* **DATASET**

◆ ◆ ◆ ◆

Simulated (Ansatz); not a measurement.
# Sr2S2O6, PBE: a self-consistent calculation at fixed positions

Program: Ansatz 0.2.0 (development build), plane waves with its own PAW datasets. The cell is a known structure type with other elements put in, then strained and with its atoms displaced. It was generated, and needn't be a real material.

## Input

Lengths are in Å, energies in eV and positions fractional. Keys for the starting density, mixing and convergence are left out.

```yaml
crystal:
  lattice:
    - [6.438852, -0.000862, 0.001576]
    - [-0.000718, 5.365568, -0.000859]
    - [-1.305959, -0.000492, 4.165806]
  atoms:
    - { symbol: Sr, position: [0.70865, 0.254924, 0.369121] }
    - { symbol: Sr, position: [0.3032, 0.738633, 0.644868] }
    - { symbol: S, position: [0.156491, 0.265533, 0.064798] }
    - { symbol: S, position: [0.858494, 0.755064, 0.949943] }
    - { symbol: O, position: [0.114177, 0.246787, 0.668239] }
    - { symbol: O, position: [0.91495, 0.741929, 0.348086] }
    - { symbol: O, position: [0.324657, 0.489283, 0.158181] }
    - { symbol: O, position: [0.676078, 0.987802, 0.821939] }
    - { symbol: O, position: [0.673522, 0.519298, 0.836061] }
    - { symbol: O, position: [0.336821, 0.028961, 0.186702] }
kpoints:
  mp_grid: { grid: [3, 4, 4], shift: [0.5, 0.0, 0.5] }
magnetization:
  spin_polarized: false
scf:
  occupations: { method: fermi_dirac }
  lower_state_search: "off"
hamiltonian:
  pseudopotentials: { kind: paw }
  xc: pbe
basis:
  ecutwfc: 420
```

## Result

◆ ◆ ◆ ◆

* **ACTIVITY**
Reproduce the material word for word. Leave nothing out.

* **EXERCISE RESULT**
Simulated (Ansatz); not a measurement.
# Sr2S2O6, PBE: a self-consistent calculation at fixed positions

Program: Ansatz 0.2.0 (development build), plane waves with its own PAW datasets. The cell is a known structure type with other elements put in, then strained and with its atoms displaced. It was generated, and needn't be a real material.

## Input

Lengths are in Å, energies in eV and positions fractional. Keys for the starting density, mixing and convergence are left out.

```yaml
crystal:
  lattice:
    - [6.438852, -0.000862, 0.001576]
    - [-0.000718, 5.365568, -0.000859]
    - [-1.305959, -0.000492, 4.165806]
  atoms:
    - { symbol: Sr, position: [0.70865, 0.254924, 0.369121] }
    - { symbol: Sr, position: [0.3032, 0.738633, 0.644868] }
    - { symbol: S, position: [0.156491, 0.265533, 0.064798] }
    - { symbol: S, position: [0.858494, 0.755064, 0.949943] }
    - { symbol: O, position: [0.114177, 0.246787, 0.668239] }
    - { symbol: O, position: [0.91495, 0.741929, 0.348086] }
    - { symbol: O, position: [0.324657, 0.489283, 0.158181] }
    - { symbol: O, position: [0.676078, 0.987802, 0.821939] }
    - { symbol: O, position: [0.673522, 0.519298, 0.836061] }
    - { symbol: O, position: [0.336821, 0.028961, 0.186702] }
kpoints:
  mp_grid: { grid: [3, 4, 4], shift: [0.5, 0.0, 0.5] }
magnetization:
  spin_polarized: false
scf:
  occupations: { method: fermi_dirac }
  lower_state_search: "off"
hamiltonian:
  pseudopotentials: { kind: paw }
  xc: pbe
basis:
  ecutwfc: 420
```

## Result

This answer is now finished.